Work task =
Transcribe, verbatim, every line from the start of the entries through the line that contains "highest Γ mode, no LO–TO term (cm⁻¹): 391"; include both boundary lines and omit all others.

· · ·

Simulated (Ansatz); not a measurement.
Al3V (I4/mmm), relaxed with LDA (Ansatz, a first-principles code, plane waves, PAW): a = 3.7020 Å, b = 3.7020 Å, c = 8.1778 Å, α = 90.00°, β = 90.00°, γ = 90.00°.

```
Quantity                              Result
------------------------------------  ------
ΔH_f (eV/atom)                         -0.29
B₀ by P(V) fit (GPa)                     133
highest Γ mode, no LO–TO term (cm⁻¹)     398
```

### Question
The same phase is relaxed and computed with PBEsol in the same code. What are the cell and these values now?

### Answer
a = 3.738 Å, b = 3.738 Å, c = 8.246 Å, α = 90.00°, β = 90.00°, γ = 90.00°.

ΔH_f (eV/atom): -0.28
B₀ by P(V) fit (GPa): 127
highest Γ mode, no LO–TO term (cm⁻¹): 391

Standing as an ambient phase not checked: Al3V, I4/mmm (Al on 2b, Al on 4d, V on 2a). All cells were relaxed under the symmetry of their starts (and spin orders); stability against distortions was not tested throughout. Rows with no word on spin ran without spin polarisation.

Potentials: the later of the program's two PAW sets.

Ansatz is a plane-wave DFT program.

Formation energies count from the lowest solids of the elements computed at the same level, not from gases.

· · ·

Response box =
Simulated (Ansatz); not a measurement.
Al3V (I4/mmm), relaxed with LDA (Ansatz, a first-principles code, plane waves, PAW): a = 3.7020 Å, b = 3.7020 Å, c = 8.1778 Å, α = 90.00°, β = 90.00°, γ = 90.00°.

```
Quantity                              Result
------------------------------------  ------
ΔH_f (eV/atom)                         -0.29
B₀ by P(V) fit (GPa)                     133
highest Γ mode, no LO–TO term (cm⁻¹)     398
```

### Question
The same phase is relaxed and computed with PBEsol in the same code. What are the cell and these values now?

### Answer
a = 3.738 Å, b = 3.738 Å, c = 8.246 Å, α = 90.00°, β = 90.00°, γ = 90.00°.

ΔH_f (eV/atom): -0.28
B₀ by P(V) fit (GPa): 127
highest Γ mode, no LO–TO term (cm⁻¹): 391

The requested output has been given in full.